#### [Work order]
Your answer must consist solely of the lines from the start of the entries below through the line with "### Step 1. Starting point", unchanged.

#### [Source material]
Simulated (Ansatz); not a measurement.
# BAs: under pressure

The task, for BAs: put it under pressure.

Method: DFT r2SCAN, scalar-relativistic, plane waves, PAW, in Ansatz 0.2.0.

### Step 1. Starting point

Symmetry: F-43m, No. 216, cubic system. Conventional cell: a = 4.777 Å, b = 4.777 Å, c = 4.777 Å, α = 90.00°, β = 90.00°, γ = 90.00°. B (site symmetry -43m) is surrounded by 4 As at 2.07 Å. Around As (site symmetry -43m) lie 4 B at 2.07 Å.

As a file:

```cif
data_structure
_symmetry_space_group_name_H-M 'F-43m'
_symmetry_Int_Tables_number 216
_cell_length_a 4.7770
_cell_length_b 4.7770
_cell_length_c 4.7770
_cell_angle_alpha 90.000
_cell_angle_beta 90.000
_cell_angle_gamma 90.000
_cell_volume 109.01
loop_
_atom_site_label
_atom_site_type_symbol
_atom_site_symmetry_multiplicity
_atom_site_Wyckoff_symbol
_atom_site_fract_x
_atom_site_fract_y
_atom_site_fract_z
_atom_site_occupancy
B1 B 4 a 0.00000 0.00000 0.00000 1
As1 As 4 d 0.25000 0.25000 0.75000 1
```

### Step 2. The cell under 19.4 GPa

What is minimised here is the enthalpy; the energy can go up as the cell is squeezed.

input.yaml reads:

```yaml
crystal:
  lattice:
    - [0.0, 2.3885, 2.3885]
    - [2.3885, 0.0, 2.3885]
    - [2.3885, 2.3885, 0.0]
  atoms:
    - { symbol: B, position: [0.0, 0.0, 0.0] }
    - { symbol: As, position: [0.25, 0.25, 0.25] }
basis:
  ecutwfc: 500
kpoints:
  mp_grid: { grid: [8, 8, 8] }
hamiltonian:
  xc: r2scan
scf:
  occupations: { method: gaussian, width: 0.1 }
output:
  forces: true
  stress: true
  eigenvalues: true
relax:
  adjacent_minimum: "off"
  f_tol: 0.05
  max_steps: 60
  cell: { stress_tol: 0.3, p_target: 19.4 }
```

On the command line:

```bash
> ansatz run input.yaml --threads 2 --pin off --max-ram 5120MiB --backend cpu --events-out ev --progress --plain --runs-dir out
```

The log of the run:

#### [Exercise result]
Simulated (Ansatz); not a measurement.
# BAs: under pressure

The task, for BAs: put it under pressure.

Method: DFT r2SCAN, scalar-relativistic, plane waves, PAW, in Ansatz 0.2.0.

### Step 1. Starting point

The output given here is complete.